* **Work order**: Please reproduce exactly the lines from the start of the records through the one containing "Level of theory: PBE, all-electron", and nothing more.

[Dataset content Boundary: Start]
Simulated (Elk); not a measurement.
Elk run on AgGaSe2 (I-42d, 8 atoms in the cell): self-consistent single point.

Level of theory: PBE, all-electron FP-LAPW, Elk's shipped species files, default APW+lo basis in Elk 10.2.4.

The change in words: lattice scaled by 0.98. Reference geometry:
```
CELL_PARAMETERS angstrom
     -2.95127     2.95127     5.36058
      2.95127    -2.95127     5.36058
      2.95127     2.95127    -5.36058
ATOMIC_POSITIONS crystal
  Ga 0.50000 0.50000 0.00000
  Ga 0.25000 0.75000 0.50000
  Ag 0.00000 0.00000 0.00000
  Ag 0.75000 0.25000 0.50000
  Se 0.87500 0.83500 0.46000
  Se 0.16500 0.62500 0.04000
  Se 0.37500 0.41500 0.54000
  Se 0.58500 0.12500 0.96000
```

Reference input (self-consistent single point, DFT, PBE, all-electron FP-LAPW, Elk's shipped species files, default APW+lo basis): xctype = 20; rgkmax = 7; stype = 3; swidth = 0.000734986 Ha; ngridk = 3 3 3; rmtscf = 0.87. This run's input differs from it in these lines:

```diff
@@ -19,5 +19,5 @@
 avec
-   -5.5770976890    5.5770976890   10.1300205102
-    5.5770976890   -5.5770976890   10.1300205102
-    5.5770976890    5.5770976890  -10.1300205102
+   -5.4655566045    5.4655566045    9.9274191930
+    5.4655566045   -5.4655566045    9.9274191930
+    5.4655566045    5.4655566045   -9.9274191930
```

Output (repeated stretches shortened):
[Dataset content Boundary: End]

* **Response**:
Simulated (Elk); not a measurement.
Elk run on AgGaSe2 (I-42d, 8 atoms in the cell): self-consistent single point.

Level of theory: PBE, all-electron FP-LAPW, Elk's shipped species files, default APW+lo basis in Elk 10.2.4.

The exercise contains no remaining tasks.